● Source data
- Opening Delimiter -

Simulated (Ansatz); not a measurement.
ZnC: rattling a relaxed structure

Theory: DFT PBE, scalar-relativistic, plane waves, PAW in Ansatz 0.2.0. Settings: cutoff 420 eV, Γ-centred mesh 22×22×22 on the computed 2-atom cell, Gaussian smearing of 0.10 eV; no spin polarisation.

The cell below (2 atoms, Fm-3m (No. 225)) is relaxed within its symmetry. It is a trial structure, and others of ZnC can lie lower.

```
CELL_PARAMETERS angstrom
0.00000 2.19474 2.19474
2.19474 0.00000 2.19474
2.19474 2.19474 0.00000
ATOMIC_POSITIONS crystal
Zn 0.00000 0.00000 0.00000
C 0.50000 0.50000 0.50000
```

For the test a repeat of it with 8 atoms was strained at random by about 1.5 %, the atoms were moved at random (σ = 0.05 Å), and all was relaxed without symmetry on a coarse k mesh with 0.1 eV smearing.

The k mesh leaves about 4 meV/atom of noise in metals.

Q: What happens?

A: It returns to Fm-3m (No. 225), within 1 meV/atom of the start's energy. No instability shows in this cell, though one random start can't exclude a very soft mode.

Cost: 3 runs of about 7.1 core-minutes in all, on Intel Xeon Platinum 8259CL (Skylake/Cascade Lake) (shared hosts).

- Closing Delimiter -

The answer should hold only the lines from the start of the records above through the line containing "A: It returns", each set down exactly.

Simulated (Ansatz); not a measurement.
ZnC: rattling a relaxed structure

Theory: DFT PBE, scalar-relativistic, plane waves, PAW in Ansatz 0.2.0. Settings: cutoff 420 eV, Γ-centred mesh 22×22×22 on the computed 2-atom cell, Gaussian smearing of 0.10 eV; no spin polarisation.

The cell below (2 atoms, Fm-3m (No. 225)) is relaxed within its symmetry. It is a trial structure, and others of ZnC can lie lower.

```
CELL_PARAMETERS angstrom
0.00000 2.19474 2.19474
2.19474 0.00000 2.19474
2.19474 2.19474 0.00000
ATOMIC_POSITIONS crystal
Zn 0.00000 0.00000 0.00000
C 0.50000 0.50000 0.50000
```

For the test a repeat of it with 8 atoms was strained at random by about 1.5 %, the atoms were moved at random (σ = 0.05 Å), and all was relaxed without symmetry on a coarse k mesh with 0.1 eV smearing.

The k mesh leaves about 4 meV/atom of noise in metals.

Q: What happens?

A: It returns to Fm-3m (No. 225), within 1 meV/atom of the start's energy. No instability shows in this cell, though one random start can't exclude a very soft mode.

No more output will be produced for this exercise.